◇ ◇ ◇ ◇ ◇ ◇ ◇

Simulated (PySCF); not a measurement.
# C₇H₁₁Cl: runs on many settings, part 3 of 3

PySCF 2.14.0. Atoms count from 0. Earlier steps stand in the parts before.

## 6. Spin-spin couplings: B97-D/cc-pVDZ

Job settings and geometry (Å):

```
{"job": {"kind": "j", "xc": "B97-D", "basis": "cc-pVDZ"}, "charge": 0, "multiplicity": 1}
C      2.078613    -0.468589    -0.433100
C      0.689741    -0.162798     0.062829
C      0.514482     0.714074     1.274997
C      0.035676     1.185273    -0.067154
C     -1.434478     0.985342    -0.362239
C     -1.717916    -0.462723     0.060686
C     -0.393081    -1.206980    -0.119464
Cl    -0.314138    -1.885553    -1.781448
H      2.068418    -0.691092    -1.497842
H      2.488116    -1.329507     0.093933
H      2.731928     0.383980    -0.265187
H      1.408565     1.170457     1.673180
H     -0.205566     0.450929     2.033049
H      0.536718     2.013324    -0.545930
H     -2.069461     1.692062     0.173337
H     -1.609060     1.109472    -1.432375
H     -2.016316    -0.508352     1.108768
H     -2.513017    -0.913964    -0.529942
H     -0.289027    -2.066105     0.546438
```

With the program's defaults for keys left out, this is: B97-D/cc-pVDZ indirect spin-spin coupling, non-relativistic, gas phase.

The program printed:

◇ ◇ ◇ ◇ ◇ ◇ ◇

**ACTION ITEM:**
Would you copy each line of the data exactly as it appears above?

**YOUR SOLUTION:**
Simulated (PySCF); not a measurement.
# C₇H₁₁Cl: runs on many settings, part 3 of 3

PySCF 2.14.0. Atoms count from 0. Earlier steps stand in the parts before.

## 6. Spin-spin couplings: B97-D/cc-pVDZ

Job settings and geometry (Å):

```
{"job": {"kind": "j", "xc": "B97-D", "basis": "cc-pVDZ"}, "charge": 0, "multiplicity": 1}
C      2.078613    -0.468589    -0.433100
C      0.689741    -0.162798     0.062829
C      0.514482     0.714074     1.274997
C      0.035676     1.185273    -0.067154
C     -1.434478     0.985342    -0.362239
C     -1.717916    -0.462723     0.060686
C     -0.393081    -1.206980    -0.119464
Cl    -0.314138    -1.885553    -1.781448
H      2.068418    -0.691092    -1.497842
H      2.488116    -1.329507     0.093933
H      2.731928     0.383980    -0.265187
H      1.408565     1.170457     1.673180
H     -0.205566     0.450929     2.033049
H      0.536718     2.013324    -0.545930
H     -2.069461     1.692062     0.173337
H     -1.609060     1.109472    -1.432375
H     -2.016316    -0.508352     1.108768
H     -2.513017    -0.913964    -0.529942
H     -0.289027    -2.066105     0.546438
```

With the program's defaults for keys left out, this is: B97-D/cc-pVDZ indirect spin-spin coupling, non-relativistic, gas phase.

The program printed:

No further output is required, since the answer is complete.